── Entries supplied
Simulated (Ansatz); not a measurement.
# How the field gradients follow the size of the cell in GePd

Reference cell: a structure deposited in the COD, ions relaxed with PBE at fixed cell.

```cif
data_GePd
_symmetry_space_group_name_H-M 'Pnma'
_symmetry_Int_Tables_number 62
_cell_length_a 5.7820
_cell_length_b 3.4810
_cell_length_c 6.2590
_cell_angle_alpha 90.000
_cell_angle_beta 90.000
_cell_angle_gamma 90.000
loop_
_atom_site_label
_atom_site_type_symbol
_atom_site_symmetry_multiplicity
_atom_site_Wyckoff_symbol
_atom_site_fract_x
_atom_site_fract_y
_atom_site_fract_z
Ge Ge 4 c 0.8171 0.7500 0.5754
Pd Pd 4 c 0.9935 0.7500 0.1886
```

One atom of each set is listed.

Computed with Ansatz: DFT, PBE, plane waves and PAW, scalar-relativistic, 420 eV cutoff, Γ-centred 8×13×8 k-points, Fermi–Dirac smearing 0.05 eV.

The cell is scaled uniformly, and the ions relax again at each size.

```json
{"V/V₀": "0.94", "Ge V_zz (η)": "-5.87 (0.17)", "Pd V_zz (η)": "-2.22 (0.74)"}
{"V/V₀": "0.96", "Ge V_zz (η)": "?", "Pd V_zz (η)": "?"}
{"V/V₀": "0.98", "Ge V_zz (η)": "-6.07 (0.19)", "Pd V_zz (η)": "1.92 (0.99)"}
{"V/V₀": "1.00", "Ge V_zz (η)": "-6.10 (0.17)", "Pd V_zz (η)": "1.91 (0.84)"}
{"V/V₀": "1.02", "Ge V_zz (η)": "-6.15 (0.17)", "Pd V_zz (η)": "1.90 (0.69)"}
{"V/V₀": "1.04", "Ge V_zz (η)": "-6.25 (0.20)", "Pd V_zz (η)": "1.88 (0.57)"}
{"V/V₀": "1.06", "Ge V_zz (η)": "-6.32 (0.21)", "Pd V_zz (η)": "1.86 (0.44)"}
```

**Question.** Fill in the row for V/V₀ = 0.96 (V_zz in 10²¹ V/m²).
────

Brief:
In the listing above, find the line containing "Reference cell: a" and the line containing "One atom of each set is listed.". Output them and every line between, exactly, and nothing else.

Response:
Reference cell: a structure deposited in the COD, ions relaxed with PBE at fixed cell.

```cif
data_GePd
_symmetry_space_group_name_H-M 'Pnma'
_symmetry_Int_Tables_number 62
_cell_length_a 5.7820
_cell_length_b 3.4810
_cell_length_c 6.2590
_cell_angle_alpha 90.000
_cell_angle_beta 90.000
_cell_angle_gamma 90.000
loop_
_atom_site_label
_atom_site_type_symbol
_atom_site_symmetry_multiplicity
_atom_site_Wyckoff_symbol
_atom_site_fract_x
_atom_site_fract_y
_atom_site_fract_z
Ge Ge 4 c 0.8171 0.7500 0.5754
Pd Pd 4 c 0.9935 0.7500 0.1886
```

One atom of each set is listed.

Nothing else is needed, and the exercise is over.